**BRIEF**.
Once the line holding "8.46 | 0.00, 0.00, 0.00 |" is found in the listing below, write it out and each later line exactly, up to and including the one holding "Å | Re | Im |".

**DATA LISTING**.
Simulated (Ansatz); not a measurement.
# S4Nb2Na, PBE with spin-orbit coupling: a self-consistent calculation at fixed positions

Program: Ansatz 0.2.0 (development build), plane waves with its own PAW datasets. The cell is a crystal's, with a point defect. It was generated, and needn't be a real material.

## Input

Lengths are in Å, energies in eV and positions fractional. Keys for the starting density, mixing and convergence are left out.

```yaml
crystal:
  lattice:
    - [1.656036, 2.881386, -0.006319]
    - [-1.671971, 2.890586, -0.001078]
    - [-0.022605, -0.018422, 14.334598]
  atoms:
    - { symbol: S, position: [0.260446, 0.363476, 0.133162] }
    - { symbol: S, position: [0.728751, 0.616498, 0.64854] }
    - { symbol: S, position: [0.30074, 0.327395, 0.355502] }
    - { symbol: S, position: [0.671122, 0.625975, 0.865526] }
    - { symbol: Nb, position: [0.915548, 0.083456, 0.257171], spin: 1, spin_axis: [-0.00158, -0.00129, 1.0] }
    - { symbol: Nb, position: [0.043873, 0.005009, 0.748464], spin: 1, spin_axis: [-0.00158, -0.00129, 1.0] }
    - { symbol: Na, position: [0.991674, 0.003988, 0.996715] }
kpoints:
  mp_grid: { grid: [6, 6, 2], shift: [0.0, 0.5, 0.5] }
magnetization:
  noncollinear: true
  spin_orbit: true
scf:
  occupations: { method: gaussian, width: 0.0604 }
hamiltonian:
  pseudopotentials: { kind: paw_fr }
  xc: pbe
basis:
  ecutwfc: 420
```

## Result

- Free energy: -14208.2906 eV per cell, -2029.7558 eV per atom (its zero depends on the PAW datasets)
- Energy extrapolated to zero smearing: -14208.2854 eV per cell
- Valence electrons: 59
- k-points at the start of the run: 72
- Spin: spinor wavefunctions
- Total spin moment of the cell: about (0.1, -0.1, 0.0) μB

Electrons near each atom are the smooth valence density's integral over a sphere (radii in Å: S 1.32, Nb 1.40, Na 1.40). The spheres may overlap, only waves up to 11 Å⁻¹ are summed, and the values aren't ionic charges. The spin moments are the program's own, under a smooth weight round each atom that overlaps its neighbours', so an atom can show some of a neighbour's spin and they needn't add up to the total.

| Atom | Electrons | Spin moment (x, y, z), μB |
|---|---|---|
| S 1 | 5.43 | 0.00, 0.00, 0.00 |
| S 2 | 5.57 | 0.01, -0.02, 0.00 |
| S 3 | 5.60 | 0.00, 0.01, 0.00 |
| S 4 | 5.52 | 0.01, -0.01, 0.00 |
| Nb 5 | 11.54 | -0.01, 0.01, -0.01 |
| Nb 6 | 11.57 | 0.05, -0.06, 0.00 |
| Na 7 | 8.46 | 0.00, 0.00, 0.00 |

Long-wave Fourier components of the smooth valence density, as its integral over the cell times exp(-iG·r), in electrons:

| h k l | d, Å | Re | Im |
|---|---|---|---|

**REPLY**.
| Na 7 | 8.46 | 0.00, 0.00, 0.00 |

Long-wave Fourier components of the smooth valence density, as its integral over the cell times exp(-iG·r), in electrons:

| h k l | d, Å | Re | Im |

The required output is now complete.